-- Data records follows --

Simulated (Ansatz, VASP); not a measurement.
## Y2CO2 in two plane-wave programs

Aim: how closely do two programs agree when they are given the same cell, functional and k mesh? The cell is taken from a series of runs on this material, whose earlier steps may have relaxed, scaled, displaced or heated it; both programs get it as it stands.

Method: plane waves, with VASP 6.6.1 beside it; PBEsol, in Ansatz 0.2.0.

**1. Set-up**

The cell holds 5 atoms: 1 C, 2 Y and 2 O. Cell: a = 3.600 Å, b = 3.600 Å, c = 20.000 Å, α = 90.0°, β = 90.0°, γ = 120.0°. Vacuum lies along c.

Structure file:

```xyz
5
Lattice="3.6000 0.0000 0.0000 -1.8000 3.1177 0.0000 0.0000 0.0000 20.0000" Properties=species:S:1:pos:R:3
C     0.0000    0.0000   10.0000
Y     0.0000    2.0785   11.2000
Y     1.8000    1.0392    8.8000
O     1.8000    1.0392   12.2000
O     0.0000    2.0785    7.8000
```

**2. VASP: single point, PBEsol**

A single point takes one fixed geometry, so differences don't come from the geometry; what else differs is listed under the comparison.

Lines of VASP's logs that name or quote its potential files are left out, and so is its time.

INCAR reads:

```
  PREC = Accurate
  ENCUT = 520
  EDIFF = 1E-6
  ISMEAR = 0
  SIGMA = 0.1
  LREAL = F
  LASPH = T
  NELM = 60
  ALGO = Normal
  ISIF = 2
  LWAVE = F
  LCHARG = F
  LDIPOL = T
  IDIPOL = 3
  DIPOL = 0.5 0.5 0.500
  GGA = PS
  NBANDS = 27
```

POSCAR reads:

-- Data records concluded --

Which lines should be output? Exactly those from the first line of the data through the line containing "single point, PBEsol**", inclusive.

Simulated (Ansatz, VASP); not a measurement.
## Y2CO2 in two plane-wave programs

Aim: how closely do two programs agree when they are given the same cell, functional and k mesh? The cell is taken from a series of runs on this material, whose earlier steps may have relaxed, scaled, displaced or heated it; both programs get it as it stands.

Method: plane waves, with VASP 6.6.1 beside it; PBEsol, in Ansatz 0.2.0.

**1. Set-up**

The cell holds 5 atoms: 1 C, 2 Y and 2 O. Cell: a = 3.600 Å, b = 3.600 Å, c = 20.000 Å, α = 90.0°, β = 90.0°, γ = 120.0°. Vacuum lies along c.

Structure file:

```xyz
5
Lattice="3.6000 0.0000 0.0000 -1.8000 3.1177 0.0000 0.0000 0.0000 20.0000" Properties=species:S:1:pos:R:3
C     0.0000    0.0000   10.0000
Y     0.0000    2.0785   11.2000
Y     1.8000    1.0392    8.8000
O     1.8000    1.0392   12.2000
O     0.0000    2.0785    7.8000
```

**2. VASP: single point, PBEsol**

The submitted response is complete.